Retype verbatim the lines of the listing, from the very first through the line with "Alike in both".

● ● ●

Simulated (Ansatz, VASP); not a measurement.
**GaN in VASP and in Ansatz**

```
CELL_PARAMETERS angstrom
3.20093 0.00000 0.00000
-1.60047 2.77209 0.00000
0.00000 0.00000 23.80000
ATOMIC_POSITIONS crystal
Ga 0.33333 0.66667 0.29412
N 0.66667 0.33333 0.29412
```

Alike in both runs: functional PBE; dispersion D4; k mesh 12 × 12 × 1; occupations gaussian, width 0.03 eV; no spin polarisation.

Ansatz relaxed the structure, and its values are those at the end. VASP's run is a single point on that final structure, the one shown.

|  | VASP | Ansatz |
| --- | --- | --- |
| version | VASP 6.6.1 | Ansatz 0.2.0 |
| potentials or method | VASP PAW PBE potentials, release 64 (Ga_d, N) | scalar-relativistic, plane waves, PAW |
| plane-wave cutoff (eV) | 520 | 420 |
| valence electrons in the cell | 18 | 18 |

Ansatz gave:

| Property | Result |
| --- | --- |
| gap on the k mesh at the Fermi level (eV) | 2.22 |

● ● ●

● Task answer
Simulated (Ansatz, VASP); not a measurement.
**GaN in VASP and in Ansatz**

```
CELL_PARAMETERS angstrom
3.20093 0.00000 0.00000
-1.60047 2.77209 0.00000
0.00000 0.00000 23.80000
ATOMIC_POSITIONS crystal
Ga 0.33333 0.66667 0.29412
N 0.66667 0.33333 0.29412
```

Alike in both runs: functional PBE; dispersion D4; k mesh 12 × 12 × 1; occupations gaussian, width 0.03 eV; no spin polarisation.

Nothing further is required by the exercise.